• _Work order_: Each record must reappear in the answer exactly as it is written.

*** Begin section ***

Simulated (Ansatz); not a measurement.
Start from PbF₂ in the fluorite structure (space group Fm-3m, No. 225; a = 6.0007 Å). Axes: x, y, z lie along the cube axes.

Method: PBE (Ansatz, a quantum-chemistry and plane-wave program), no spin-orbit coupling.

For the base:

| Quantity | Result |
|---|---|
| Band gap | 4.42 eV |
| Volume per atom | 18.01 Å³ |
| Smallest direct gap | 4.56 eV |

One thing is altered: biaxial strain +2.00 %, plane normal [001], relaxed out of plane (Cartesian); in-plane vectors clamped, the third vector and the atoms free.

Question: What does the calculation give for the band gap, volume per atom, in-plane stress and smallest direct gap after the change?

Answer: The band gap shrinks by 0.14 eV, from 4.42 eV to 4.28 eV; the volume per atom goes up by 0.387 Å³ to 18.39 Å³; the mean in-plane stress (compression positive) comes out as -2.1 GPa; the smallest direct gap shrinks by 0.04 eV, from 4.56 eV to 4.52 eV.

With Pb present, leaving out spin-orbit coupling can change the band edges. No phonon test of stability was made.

*** End section ***

• _Reply_:
Simulated (Ansatz); not a measurement.
Start from PbF₂ in the fluorite structure (space group Fm-3m, No. 225; a = 6.0007 Å). Axes: x, y, z lie along the cube axes.

Method: PBE (Ansatz, a quantum-chemistry and plane-wave program), no spin-orbit coupling.

For the base:

| Quantity | Result |
|---|---|
| Band gap | 4.42 eV |
| Volume per atom | 18.01 Å³ |
| Smallest direct gap | 4.56 eV |

One thing is altered: biaxial strain +2.00 %, plane normal [001], relaxed out of plane (Cartesian); in-plane vectors clamped, the third vector and the atoms free.

Question: What does the calculation give for the band gap, volume per atom, in-plane stress and smallest direct gap after the change?

Answer: The band gap shrinks by 0.14 eV, from 4.42 eV to 4.28 eV; the volume per atom goes up by 0.387 Å³ to 18.39 Å³; the mean in-plane stress (compression positive) comes out as -2.1 GPa; the smallest direct gap shrinks by 0.04 eV, from 4.56 eV to 4.52 eV.

With Pb present, leaving out spin-orbit coupling can change the band edges. No phonon test of stability was made.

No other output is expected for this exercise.